────────────────────────────────────────
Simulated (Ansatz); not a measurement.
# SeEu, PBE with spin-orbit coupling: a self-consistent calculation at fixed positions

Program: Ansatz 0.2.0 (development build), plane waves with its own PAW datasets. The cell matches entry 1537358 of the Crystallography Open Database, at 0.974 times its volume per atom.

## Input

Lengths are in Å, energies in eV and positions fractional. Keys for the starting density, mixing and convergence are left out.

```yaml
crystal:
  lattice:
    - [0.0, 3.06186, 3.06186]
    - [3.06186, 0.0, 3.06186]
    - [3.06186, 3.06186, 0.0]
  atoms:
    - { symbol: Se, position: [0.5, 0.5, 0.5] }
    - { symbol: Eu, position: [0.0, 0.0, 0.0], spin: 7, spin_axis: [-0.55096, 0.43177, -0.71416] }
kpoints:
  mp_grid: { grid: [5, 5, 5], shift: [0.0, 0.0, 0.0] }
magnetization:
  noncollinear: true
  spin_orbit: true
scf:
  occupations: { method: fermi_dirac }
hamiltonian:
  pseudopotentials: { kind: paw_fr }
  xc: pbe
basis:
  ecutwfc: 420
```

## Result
────────────────────────────────────────

## ACTIVITY
Retype the entries one by one, exactly.

## ANSWER SPACE
Simulated (Ansatz); not a measurement.
# SeEu, PBE with spin-orbit coupling: a self-consistent calculation at fixed positions

Program: Ansatz 0.2.0 (development build), plane waves with its own PAW datasets. The cell matches entry 1537358 of the Crystallography Open Database, at 0.974 times its volume per atom.

## Input

Lengths are in Å, energies in eV and positions fractional. Keys for the starting density, mixing and convergence are left out.

```yaml
crystal:
  lattice:
    - [0.0, 3.06186, 3.06186]
    - [3.06186, 0.0, 3.06186]
    - [3.06186, 3.06186, 0.0]
  atoms:
    - { symbol: Se, position: [0.5, 0.5, 0.5] }
    - { symbol: Eu, position: [0.0, 0.0, 0.0], spin: 7, spin_axis: [-0.55096, 0.43177, -0.71416] }
kpoints:
  mp_grid: { grid: [5, 5, 5], shift: [0.0, 0.0, 0.0] }
magnetization:
  noncollinear: true
  spin_orbit: true
scf:
  occupations: { method: fermi_dirac }
hamiltonian:
  pseudopotentials: { kind: paw_fr }
  xc: pbe
basis:
  ecutwfc: 420
```

## Result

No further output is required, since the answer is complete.